=======

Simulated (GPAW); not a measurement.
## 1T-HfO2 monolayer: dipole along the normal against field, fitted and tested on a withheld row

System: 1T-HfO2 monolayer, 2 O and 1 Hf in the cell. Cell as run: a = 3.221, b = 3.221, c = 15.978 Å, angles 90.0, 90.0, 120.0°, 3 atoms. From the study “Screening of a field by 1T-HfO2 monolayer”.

=======

Reproduce the entries above exactly.

Simulated (GPAW); not a measurement.
## 1T-HfO2 monolayer: dipole along the normal against field, fitted and tested on a withheld row

System: 1T-HfO2 monolayer, 2 O and 1 Hf in the cell. Cell as run: a = 3.221, b = 3.221, c = 15.978 Å, angles 90.0, 90.0, 120.0°, 3 atoms. From the study “Screening of a field by 1T-HfO2 monolayer”.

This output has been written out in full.